## Work instruction
Lines outside the range are not wanted. Give again exactly the lines between the line holding "# Buffer: an equilibrium model" and the line holding "(withheld) | (withheld) |", inclusive, from the listing below.

....

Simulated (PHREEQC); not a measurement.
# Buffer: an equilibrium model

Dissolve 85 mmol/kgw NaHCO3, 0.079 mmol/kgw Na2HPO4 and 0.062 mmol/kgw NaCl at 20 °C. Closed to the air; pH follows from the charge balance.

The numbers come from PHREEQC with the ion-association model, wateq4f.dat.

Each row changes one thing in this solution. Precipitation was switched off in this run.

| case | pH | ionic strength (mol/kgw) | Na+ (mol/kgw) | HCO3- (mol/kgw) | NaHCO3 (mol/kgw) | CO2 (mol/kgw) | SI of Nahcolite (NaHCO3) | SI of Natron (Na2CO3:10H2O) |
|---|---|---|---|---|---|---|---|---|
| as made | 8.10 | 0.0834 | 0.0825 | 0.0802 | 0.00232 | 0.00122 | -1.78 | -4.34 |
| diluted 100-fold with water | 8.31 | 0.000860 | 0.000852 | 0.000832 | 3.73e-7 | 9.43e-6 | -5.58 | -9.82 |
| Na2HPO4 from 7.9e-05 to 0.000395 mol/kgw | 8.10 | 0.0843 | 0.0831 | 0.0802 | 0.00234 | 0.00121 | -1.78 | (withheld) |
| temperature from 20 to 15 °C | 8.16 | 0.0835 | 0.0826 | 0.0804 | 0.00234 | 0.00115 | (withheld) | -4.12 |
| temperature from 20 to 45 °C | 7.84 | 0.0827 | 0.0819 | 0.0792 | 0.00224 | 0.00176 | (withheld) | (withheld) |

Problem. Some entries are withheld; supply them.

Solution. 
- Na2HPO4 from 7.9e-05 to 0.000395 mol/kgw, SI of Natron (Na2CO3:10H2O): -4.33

....

## Expected answer
# Buffer: an equilibrium model

Dissolve 85 mmol/kgw NaHCO3, 0.079 mmol/kgw Na2HPO4 and 0.062 mmol/kgw NaCl at 20 °C. Closed to the air; pH follows from the charge balance.

The numbers come from PHREEQC with the ion-association model, wateq4f.dat.

Each row changes one thing in this solution. Precipitation was switched off in this run.

| case | pH | ionic strength (mol/kgw) | Na+ (mol/kgw) | HCO3- (mol/kgw) | NaHCO3 (mol/kgw) | CO2 (mol/kgw) | SI of Nahcolite (NaHCO3) | SI of Natron (Na2CO3:10H2O) |
|---|---|---|---|---|---|---|---|---|
| as made | 8.10 | 0.0834 | 0.0825 | 0.0802 | 0.00232 | 0.00122 | -1.78 | -4.34 |
| diluted 100-fold with water | 8.31 | 0.000860 | 0.000852 | 0.000832 | 3.73e-7 | 9.43e-6 | -5.58 | -9.82 |
| Na2HPO4 from 7.9e-05 to 0.000395 mol/kgw | 8.10 | 0.0843 | 0.0831 | 0.0802 | 0.00234 | 0.00121 | -1.78 | (withheld) |
| temperature from 20 to 15 °C | 8.16 | 0.0835 | 0.0826 | 0.0804 | 0.00234 | 0.00115 | (withheld) | -4.12 |
| temperature from 20 to 45 °C | 7.84 | 0.0827 | 0.0819 | 0.0792 | 0.00224 | 0.00176 | (withheld) | (withheld) |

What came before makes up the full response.